- DATASET EXCERPTS:
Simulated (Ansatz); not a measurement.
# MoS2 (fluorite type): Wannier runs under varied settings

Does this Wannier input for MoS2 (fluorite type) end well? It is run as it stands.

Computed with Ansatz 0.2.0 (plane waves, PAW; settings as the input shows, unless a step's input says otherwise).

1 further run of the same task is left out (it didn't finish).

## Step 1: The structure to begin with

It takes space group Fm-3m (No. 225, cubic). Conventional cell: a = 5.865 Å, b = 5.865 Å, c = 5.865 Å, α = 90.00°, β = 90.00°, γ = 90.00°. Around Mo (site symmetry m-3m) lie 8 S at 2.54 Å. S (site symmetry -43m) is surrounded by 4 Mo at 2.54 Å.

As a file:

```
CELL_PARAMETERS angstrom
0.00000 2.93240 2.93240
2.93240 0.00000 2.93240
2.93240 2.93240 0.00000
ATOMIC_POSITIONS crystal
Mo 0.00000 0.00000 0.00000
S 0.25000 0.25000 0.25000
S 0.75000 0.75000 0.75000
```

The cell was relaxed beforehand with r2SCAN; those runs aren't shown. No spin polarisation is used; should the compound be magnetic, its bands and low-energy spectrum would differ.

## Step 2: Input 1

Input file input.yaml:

- ASSIGNMENT: Produce a faithful copy of all the material above.

- PROBLEM SOLUTION:
Simulated (Ansatz); not a measurement.
# MoS2 (fluorite type): Wannier runs under varied settings

Does this Wannier input for MoS2 (fluorite type) end well? It is run as it stands.

Computed with Ansatz 0.2.0 (plane waves, PAW; settings as the input shows, unless a step's input says otherwise).

1 further run of the same task is left out (it didn't finish).

## Step 1: The structure to begin with

It takes space group Fm-3m (No. 225, cubic). Conventional cell: a = 5.865 Å, b = 5.865 Å, c = 5.865 Å, α = 90.00°, β = 90.00°, γ = 90.00°. Around Mo (site symmetry m-3m) lie 8 S at 2.54 Å. S (site symmetry -43m) is surrounded by 4 Mo at 2.54 Å.

As a file:

```
CELL_PARAMETERS angstrom
0.00000 2.93240 2.93240
2.93240 0.00000 2.93240
2.93240 2.93240 0.00000
ATOMIC_POSITIONS crystal
Mo 0.00000 0.00000 0.00000
S 0.25000 0.25000 0.25000
S 0.75000 0.75000 0.75000
```

The cell was relaxed beforehand with r2SCAN; those runs aren't shown. No spin polarisation is used; should the compound be magnetic, its bands and low-energy spectrum would differ.

## Step 2: Input 1

Input file input.yaml:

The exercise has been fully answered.